WORK REQUEST: Up to and including the line with "- Spin: collinear spin, ferromagnetic start", restate the material below word for word, beginning with its first line.

*** Block opens ***

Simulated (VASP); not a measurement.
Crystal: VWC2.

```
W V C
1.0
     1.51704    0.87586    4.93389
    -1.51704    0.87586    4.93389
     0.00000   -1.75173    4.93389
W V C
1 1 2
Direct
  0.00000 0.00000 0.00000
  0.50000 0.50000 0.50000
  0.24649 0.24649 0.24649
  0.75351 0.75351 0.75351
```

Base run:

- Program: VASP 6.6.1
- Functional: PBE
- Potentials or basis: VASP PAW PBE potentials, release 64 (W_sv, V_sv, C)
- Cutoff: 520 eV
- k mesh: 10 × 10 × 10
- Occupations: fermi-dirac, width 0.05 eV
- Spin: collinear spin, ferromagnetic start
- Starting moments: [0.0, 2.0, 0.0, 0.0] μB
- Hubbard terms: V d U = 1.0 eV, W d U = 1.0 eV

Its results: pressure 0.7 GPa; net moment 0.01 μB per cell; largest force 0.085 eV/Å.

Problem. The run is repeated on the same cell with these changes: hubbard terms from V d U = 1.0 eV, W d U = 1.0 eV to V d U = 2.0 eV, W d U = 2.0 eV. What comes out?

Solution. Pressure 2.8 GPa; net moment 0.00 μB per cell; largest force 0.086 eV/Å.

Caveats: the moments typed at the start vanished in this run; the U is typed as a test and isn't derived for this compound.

*** Block closes ***

EXPECTED ANSWER:
Simulated (VASP); not a measurement.
Crystal: VWC2.

```
W V C
1.0
     1.51704    0.87586    4.93389
    -1.51704    0.87586    4.93389
     0.00000   -1.75173    4.93389
W V C
1 1 2
Direct
  0.00000 0.00000 0.00000
  0.50000 0.50000 0.50000
  0.24649 0.24649 0.24649
  0.75351 0.75351 0.75351
```

Base run:

- Program: VASP 6.6.1
- Functional: PBE
- Potentials or basis: VASP PAW PBE potentials, release 64 (W_sv, V_sv, C)
- Cutoff: 520 eV
- k mesh: 10 × 10 × 10
- Occupations: fermi-dirac, width 0.05 eV
- Spin: collinear spin, ferromagnetic start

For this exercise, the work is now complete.